·····

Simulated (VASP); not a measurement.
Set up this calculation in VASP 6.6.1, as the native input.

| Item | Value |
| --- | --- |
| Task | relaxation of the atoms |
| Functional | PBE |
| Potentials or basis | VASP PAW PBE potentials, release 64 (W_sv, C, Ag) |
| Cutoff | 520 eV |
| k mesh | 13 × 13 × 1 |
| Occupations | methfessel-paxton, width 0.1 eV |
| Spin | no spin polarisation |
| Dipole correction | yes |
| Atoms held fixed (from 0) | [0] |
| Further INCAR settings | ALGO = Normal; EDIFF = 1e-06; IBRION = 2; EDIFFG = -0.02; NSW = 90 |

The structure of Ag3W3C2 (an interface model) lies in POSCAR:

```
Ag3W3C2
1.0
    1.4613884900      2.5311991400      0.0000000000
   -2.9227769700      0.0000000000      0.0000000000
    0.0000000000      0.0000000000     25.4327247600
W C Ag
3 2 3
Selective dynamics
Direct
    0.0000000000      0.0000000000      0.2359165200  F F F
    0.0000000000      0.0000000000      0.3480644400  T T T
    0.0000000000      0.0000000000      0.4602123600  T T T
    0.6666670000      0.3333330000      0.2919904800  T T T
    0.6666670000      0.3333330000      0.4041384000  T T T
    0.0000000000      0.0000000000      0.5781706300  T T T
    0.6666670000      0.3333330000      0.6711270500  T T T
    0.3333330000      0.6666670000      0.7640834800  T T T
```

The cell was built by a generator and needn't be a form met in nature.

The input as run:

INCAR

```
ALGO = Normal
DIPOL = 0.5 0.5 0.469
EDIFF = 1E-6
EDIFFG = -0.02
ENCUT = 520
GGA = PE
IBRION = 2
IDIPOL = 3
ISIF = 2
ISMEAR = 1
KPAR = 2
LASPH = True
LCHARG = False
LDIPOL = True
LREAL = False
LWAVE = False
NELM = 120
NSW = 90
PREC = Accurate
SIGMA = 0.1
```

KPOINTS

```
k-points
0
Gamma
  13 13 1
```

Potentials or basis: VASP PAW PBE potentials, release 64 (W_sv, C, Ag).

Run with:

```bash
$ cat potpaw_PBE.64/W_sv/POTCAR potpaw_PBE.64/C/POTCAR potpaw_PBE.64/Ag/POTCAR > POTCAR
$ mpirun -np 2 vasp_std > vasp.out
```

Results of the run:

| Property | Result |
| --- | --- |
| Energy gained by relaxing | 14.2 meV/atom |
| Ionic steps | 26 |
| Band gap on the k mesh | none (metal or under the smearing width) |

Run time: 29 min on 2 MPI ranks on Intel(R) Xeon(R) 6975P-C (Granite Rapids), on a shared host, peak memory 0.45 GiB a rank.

·····

▸ Action item
Of the entries listed above, reproduce only the lines starting at the line containing "14.2 meV/atom |" and ending at the line containing "smearing width) |". Include both, exactly as they stand.

▸ Exercise output
| Energy gained by relaxing | 14.2 meV/atom |
| Ionic steps | 26 |
| Band gap on the k mesh | none (metal or under the smearing width) |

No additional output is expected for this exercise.